## SOURCE INFORMATION
>>>>>

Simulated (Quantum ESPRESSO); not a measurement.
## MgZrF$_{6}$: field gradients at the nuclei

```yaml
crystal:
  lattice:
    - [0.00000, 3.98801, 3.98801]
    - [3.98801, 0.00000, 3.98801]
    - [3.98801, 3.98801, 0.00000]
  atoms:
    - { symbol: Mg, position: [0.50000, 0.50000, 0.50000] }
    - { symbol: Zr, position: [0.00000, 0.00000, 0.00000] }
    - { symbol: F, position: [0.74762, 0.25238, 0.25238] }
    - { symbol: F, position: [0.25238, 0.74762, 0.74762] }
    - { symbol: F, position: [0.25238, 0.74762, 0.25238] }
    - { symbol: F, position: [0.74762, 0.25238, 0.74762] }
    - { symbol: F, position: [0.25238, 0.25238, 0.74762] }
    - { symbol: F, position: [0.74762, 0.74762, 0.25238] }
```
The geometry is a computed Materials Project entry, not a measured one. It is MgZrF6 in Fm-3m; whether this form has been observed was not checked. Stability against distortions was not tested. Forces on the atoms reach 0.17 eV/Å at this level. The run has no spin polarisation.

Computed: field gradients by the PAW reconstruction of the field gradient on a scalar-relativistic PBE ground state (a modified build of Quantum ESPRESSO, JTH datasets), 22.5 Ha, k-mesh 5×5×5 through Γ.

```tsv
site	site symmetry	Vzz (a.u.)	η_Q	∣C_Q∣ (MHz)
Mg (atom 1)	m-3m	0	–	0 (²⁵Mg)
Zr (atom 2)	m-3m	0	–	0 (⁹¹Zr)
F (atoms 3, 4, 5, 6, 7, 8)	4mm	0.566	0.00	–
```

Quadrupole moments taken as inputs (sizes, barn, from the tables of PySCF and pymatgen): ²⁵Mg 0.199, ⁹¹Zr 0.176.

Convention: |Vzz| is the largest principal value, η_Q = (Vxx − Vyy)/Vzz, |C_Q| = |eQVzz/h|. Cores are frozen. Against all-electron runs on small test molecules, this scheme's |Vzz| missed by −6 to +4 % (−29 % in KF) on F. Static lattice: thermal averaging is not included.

<<<<<

## REQUIREMENT
In the material above, locate the line containing "The geometry is" and the line containing "Quadrupole moments taken". Transcribe exactly those two lines and every line between them, and nothing more.

## ANSWER BOX
The geometry is a computed Materials Project entry, not a measured one. It is MgZrF6 in Fm-3m; whether this form has been observed was not checked. Stability against distortions was not tested. Forces on the atoms reach 0.17 eV/Å at this level. The run has no spin polarisation.

Computed: field gradients by the PAW reconstruction of the field gradient on a scalar-relativistic PBE ground state (a modified build of Quantum ESPRESSO, JTH datasets), 22.5 Ha, k-mesh 5×5×5 through Γ.

```tsv
site	site symmetry	Vzz (a.u.)	η_Q	∣C_Q∣ (MHz)
Mg (atom 1)	m-3m	0	–	0 (²⁵Mg)
Zr (atom 2)	m-3m	0	–	0 (⁹¹Zr)
F (atoms 3, 4, 5, 6, 7, 8)	4mm	0.566	0.00	–
```

Quadrupole moments taken as inputs (sizes, barn, from the tables of PySCF and pymatgen): ²⁵Mg 0.199, ⁹¹Zr 0.176.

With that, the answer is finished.